> [MATERIAL PROVIDED]
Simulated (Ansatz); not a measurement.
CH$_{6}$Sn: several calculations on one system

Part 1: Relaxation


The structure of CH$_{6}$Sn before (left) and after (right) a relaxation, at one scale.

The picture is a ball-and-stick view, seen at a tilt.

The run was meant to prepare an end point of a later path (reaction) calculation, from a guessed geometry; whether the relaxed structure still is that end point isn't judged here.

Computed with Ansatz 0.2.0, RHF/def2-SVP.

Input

> [ASSIGNED TASK] Please repeat the material above, word for word and in full.

> [RESPONSE]
Simulated (Ansatz); not a measurement.
CH$_{6}$Sn: several calculations on one system

Part 1: Relaxation


The structure of CH$_{6}$Sn before (left) and after (right) a relaxation, at one scale.

The picture is a ball-and-stick view, seen at a tilt.

The run was meant to prepare an end point of a later path (reaction) calculation, from a guessed geometry; whether the relaxed structure still is that end point isn't judged here.

Computed with Ansatz 0.2.0, RHF/def2-SVP.

Input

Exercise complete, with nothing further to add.